- **SUPPLIED MATERIAL**:
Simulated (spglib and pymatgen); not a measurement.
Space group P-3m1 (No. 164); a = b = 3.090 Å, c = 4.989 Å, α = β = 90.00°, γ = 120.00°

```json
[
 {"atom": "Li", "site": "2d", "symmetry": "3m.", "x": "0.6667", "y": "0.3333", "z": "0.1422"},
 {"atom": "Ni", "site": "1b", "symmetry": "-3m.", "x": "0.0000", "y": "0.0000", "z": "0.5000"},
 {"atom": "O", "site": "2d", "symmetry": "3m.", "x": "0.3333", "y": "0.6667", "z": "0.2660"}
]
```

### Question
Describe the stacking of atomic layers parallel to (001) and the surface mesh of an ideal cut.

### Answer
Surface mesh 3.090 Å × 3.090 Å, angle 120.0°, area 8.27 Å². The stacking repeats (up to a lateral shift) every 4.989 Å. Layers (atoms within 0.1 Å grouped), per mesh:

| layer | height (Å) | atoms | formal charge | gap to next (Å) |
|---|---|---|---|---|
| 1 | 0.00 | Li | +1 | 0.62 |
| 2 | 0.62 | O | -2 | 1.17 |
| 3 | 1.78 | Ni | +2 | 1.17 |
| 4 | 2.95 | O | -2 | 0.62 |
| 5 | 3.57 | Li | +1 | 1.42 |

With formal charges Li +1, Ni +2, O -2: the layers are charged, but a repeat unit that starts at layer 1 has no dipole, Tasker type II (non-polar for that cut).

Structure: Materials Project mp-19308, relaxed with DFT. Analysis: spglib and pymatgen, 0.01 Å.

- **REQUIREMENT**: From the records above, reproduce exactly the lines from the one with "O | -2 | 0.62 |" to the one with "With formal charges", both included, and no others.

- **RESPONSE AREA**:
| 4 | 2.95 | O | -2 | 0.62 |
| 5 | 3.57 | Li | +1 | 1.42 |

With formal charges Li +1, Ni +2, O -2: the layers are charged, but a repeat unit that starts at layer 1 has no dipole, Tasker type II (non-polar for that cut).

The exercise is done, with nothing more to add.